* _Work task_
Write out again only the lines that run from the start of the entries to the line containing "Stress and pressure", both included.

(Beginning of Supplied information)
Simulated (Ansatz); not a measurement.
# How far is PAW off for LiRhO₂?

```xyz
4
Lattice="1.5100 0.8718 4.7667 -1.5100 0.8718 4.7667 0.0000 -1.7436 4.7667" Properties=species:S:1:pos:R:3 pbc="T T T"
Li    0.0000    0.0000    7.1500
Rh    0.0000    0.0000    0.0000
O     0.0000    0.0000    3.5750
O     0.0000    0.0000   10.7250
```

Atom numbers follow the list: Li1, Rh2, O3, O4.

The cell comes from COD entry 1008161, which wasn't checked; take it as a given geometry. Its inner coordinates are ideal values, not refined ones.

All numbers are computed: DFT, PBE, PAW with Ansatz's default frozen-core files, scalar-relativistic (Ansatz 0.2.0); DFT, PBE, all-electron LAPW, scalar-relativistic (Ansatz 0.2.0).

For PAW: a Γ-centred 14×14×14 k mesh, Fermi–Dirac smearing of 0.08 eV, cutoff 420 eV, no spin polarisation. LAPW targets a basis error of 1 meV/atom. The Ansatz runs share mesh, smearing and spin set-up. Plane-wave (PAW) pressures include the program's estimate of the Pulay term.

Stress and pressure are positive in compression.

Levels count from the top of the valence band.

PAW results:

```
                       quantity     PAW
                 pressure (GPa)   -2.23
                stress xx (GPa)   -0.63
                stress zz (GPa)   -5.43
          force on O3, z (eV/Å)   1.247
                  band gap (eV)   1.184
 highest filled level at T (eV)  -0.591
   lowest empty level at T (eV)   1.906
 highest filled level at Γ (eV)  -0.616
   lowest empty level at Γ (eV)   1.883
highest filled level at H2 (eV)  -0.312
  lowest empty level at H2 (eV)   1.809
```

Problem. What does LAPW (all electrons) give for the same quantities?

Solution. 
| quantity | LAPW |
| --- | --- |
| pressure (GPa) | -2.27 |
(End of Supplied information)

* _Answer section_
Simulated (Ansatz); not a measurement.
# How far is PAW off for LiRhO₂?

```xyz
4
Lattice="1.5100 0.8718 4.7667 -1.5100 0.8718 4.7667 0.0000 -1.7436 4.7667" Properties=species:S:1:pos:R:3 pbc="T T T"
Li    0.0000    0.0000    7.1500
Rh    0.0000    0.0000    0.0000
O     0.0000    0.0000    3.5750
O     0.0000    0.0000   10.7250
```

Atom numbers follow the list: Li1, Rh2, O3, O4.

The cell comes from COD entry 1008161, which wasn't checked; take it as a given geometry. Its inner coordinates are ideal values, not refined ones.

All numbers are computed: DFT, PBE, PAW with Ansatz's default frozen-core files, scalar-relativistic (Ansatz 0.2.0); DFT, PBE, all-electron LAPW, scalar-relativistic (Ansatz 0.2.0).

For PAW: a Γ-centred 14×14×14 k mesh, Fermi–Dirac smearing of 0.08 eV, cutoff 420 eV, no spin polarisation. LAPW targets a basis error of 1 meV/atom. The Ansatz runs share mesh, smearing and spin set-up. Plane-wave (PAW) pressures include the program's estimate of the Pulay term.

Stress and pressure are positive in compression.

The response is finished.